----------
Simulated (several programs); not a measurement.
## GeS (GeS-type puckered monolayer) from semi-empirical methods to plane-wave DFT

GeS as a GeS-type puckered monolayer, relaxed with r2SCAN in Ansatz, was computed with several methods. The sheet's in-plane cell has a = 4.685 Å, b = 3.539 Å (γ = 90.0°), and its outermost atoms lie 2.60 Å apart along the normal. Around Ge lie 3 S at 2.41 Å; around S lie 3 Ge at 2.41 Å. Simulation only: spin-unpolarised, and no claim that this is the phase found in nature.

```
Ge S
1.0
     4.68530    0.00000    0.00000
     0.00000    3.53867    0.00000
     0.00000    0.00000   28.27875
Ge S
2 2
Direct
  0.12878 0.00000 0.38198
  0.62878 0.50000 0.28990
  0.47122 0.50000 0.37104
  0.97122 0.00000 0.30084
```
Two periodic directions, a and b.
----------

**Exercise:**
All the entries above need to be repeated word for word.

**Response area:**
Simulated (several programs); not a measurement.
## GeS (GeS-type puckered monolayer) from semi-empirical methods to plane-wave DFT

GeS as a GeS-type puckered monolayer, relaxed with r2SCAN in Ansatz, was computed with several methods. The sheet's in-plane cell has a = 4.685 Å, b = 3.539 Å (γ = 90.0°), and its outermost atoms lie 2.60 Å apart along the normal. Around Ge lie 3 S at 2.41 Å; around S lie 3 Ge at 2.41 Å. Simulation only: spin-unpolarised, and no claim that this is the phase found in nature.

```
Ge S
1.0
     4.68530    0.00000    0.00000
     0.00000    3.53867    0.00000
     0.00000    0.00000   28.27875
Ge S
2 2
Direct
  0.12878 0.00000 0.38198
  0.62878 0.50000 0.28990
  0.47122 0.50000 0.37104
  0.97122 0.00000 0.30084
```
Two periodic directions, a and b.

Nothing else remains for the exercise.